ASSIGNMENT ▸
For each record below, give an exact transcription.

DATA LISTING ▸
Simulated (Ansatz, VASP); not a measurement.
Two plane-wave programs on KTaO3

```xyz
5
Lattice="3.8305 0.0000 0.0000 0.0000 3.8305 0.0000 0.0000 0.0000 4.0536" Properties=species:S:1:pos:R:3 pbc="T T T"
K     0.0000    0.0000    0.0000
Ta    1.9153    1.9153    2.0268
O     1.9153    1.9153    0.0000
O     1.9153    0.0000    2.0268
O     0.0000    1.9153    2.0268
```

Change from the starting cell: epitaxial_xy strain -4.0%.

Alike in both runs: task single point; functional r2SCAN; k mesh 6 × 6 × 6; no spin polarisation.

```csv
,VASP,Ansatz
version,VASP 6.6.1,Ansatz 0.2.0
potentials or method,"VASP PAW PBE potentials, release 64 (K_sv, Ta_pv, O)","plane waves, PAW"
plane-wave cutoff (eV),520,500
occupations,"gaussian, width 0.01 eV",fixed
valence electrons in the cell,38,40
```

WRITTEN RESPONSE ▸
Simulated (Ansatz, VASP); not a measurement.
Two plane-wave programs on KTaO3

```xyz
5
Lattice="3.8305 0.0000 0.0000 0.0000 3.8305 0.0000 0.0000 0.0000 4.0536" Properties=species:S:1:pos:R:3 pbc="T T T"
K     0.0000    0.0000    0.0000
Ta    1.9153    1.9153    2.0268
O     1.9153    1.9153    0.0000
O     1.9153    0.0000    2.0268
O     0.0000    1.9153    2.0268
```

Change from the starting cell: epitaxial_xy strain -4.0%.

Alike in both runs: task single point; functional r2SCAN; k mesh 6 × 6 × 6; no spin polarisation.

```csv
,VASP,Ansatz
version,VASP 6.6.1,Ansatz 0.2.0
potentials or method,"VASP PAW PBE potentials, release 64 (K_sv, Ta_pv, O)","plane waves, PAW"
plane-wave cutoff (eV),520,500
occupations,"gaussian, width 0.01 eV",fixed
valence electrons in the cell,38,40
```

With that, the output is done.